++++ DATA UNDER STUDY

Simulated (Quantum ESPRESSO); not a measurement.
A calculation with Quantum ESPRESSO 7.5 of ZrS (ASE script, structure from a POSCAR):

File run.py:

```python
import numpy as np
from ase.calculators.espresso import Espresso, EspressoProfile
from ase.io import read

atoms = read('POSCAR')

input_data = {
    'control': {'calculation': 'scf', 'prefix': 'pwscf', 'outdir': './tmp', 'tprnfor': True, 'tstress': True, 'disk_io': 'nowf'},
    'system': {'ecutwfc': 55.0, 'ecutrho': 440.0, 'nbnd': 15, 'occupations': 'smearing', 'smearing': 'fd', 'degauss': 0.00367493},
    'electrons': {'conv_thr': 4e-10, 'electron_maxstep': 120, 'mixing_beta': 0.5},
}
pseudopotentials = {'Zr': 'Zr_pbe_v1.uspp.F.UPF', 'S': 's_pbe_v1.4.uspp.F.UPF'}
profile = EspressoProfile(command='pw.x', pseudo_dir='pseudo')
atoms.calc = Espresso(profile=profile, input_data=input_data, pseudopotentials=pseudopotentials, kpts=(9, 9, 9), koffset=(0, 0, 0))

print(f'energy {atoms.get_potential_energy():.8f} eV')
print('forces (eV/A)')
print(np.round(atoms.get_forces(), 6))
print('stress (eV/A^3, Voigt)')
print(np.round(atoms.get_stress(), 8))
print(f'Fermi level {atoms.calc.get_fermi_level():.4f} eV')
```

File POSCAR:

++++++++

REQUIRED ACTION. Set down each entry above again exactly as it reads.

EXERCISE RESPONSE.
Simulated (Quantum ESPRESSO); not a measurement.
A calculation with Quantum ESPRESSO 7.5 of ZrS (ASE script, structure from a POSCAR):

File run.py:

```python
import numpy as np
from ase.calculators.espresso import Espresso, EspressoProfile
from ase.io import read

atoms = read('POSCAR')

input_data = {
    'control': {'calculation': 'scf', 'prefix': 'pwscf', 'outdir': './tmp', 'tprnfor': True, 'tstress': True, 'disk_io': 'nowf'},
    'system': {'ecutwfc': 55.0, 'ecutrho': 440.0, 'nbnd': 15, 'occupations': 'smearing', 'smearing': 'fd', 'degauss': 0.00367493},
    'electrons': {'conv_thr': 4e-10, 'electron_maxstep': 120, 'mixing_beta': 0.5},
}
pseudopotentials = {'Zr': 'Zr_pbe_v1.uspp.F.UPF', 'S': 's_pbe_v1.4.uspp.F.UPF'}
profile = EspressoProfile(command='pw.x', pseudo_dir='pseudo')
atoms.calc = Espresso(profile=profile, input_data=input_data, pseudopotentials=pseudopotentials, kpts=(9, 9, 9), koffset=(0, 0, 0))

print(f'energy {atoms.get_potential_energy():.8f} eV')
print('forces (eV/A)')
print(np.round(atoms.get_forces(), 6))
print('stress (eV/A^3, Voigt)')
print(np.round(atoms.get_stress(), 8))
print(f'Fermi level {atoms.calc.get_fermi_level():.4f} eV')
```

File POSCAR:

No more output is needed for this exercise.